Supplied entries:
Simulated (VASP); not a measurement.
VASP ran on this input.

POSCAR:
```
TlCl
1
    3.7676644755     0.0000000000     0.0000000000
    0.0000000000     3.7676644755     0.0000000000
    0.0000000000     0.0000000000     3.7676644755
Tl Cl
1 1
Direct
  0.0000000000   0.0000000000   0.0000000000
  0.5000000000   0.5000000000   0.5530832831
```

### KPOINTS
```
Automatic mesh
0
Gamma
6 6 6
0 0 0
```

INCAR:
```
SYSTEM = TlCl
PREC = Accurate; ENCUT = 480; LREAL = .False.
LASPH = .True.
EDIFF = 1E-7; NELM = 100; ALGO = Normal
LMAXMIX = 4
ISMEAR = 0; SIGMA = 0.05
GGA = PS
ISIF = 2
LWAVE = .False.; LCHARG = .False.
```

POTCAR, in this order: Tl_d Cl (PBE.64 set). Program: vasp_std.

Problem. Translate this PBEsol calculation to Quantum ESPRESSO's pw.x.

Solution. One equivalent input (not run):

Work task:
Copy out precisely the lines from the line with "POTCAR, in this" to the line with "Problem. Translate this" in the material above, including those two lines and omitting all the rest.

Written answer:
POTCAR, in this order: Tl_d Cl (PBE.64 set). Program: vasp_std.

Problem. Translate this PBEsol calculation to Quantum ESPRESSO's pw.x.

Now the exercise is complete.